EXERCISE>
Reproduce this listing from its first line through the line with "symmetry | x | y | z |", inclusive, leaving out all that follows.

MATERIAL SHOWN>
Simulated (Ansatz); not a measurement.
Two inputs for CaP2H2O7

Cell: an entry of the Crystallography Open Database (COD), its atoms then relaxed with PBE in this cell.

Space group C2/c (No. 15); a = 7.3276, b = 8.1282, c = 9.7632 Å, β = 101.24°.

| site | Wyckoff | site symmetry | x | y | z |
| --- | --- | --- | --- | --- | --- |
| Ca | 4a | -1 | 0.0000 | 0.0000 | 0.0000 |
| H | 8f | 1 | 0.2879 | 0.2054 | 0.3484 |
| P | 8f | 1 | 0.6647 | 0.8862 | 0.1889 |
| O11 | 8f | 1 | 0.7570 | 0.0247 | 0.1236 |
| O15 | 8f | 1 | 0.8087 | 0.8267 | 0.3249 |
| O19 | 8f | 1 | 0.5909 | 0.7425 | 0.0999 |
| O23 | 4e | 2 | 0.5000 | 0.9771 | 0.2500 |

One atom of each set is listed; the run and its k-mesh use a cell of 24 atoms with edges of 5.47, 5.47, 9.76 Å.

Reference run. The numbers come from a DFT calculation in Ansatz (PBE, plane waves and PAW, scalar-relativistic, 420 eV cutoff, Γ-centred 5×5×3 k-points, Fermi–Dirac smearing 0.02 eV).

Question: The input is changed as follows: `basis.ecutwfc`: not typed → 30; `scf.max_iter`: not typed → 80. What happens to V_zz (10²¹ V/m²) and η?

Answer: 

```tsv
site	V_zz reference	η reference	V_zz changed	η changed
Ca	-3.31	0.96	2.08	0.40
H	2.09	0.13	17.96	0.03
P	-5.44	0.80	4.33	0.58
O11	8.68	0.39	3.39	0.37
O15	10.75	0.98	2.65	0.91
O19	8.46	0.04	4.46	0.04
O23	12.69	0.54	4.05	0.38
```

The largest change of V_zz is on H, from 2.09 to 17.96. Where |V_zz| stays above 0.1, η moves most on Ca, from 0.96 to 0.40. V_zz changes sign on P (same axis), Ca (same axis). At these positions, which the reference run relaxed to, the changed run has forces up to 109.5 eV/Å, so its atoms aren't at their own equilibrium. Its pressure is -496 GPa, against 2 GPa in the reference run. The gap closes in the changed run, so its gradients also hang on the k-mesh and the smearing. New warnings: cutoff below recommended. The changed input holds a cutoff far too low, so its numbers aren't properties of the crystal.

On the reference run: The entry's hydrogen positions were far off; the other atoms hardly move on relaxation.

EXERCISE RESPONSE>
Simulated (Ansatz); not a measurement.
Two inputs for CaP2H2O7

Cell: an entry of the Crystallography Open Database (COD), its atoms then relaxed with PBE in this cell.

Space group C2/c (No. 15); a = 7.3276, b = 8.1282, c = 9.7632 Å, β = 101.24°.

| site | Wyckoff | site symmetry | x | y | z |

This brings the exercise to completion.